Work instruction
Write the full listing out again, keeping every line exactly as it is.

== Segment start ==
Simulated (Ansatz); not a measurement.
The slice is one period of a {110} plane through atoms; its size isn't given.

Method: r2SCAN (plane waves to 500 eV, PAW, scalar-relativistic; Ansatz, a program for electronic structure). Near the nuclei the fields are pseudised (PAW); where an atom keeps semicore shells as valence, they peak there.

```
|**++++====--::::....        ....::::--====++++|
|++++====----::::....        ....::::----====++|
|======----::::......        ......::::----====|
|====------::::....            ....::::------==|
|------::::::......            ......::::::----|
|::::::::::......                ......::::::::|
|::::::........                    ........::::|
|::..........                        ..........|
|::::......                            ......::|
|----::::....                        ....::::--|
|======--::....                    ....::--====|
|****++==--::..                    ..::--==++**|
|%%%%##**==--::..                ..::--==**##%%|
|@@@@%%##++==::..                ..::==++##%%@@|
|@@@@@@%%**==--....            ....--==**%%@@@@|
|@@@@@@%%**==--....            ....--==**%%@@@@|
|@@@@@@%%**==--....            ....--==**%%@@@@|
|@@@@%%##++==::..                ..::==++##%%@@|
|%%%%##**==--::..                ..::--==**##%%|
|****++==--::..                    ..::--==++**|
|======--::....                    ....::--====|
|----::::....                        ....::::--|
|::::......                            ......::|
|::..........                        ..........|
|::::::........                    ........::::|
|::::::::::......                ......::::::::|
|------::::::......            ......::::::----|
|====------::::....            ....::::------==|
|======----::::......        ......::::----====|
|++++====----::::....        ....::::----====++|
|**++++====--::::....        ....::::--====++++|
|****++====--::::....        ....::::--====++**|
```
== Segment end ==

Task solution
Simulated (Ansatz); not a measurement.
The slice is one period of a {110} plane through atoms; its size isn't given.

Method: r2SCAN (plane waves to 500 eV, PAW, scalar-relativistic; Ansatz, a program for electronic structure). Near the nuclei the fields are pseudised (PAW); where an atom keeps semicore shells as valence, they peak there.

```
|**++++====--::::....        ....::::--====++++|
|++++====----::::....        ....::::----====++|
|======----::::......        ......::::----====|
|====------::::....            ....::::------==|
|------::::::......            ......::::::----|
|::::::::::......                ......::::::::|
|::::::........                    ........::::|
|::..........                        ..........|
|::::......                            ......::|
|----::::....                        ....::::--|
|======--::....                    ....::--====|
|****++==--::..                    ..::--==++**|
|%%%%##**==--::..                ..::--==**##%%|
|@@@@%%##++==::..                ..::==++##%%@@|
|@@@@@@%%**==--....            ....--==**%%@@@@|
|@@@@@@%%**==--....            ....--==**%%@@@@|
|@@@@@@%%**==--....            ....--==**%%@@@@|
|@@@@%%##++==::..                ..::==++##%%@@|
|%%%%##**==--::..                ..::--==**##%%|
|****++==--::..                    ..::--==++**|
|======--::....                    ....::--====|
|----::::....                        ....::::--|
|::::......                            ......::|
|::..........                        ..........|
|::::::........                    ........::::|
|::::::::::......                ......::::::::|
|------::::::......            ......::::::----|
|====------::::....            ....::::------==|
|======----::::......        ......::::----====|
|++++====----::::....        ....::::----====++|
|**++++====--::::....        ....::::--====++++|
|****++====--::::....        ....::::--====++**|
```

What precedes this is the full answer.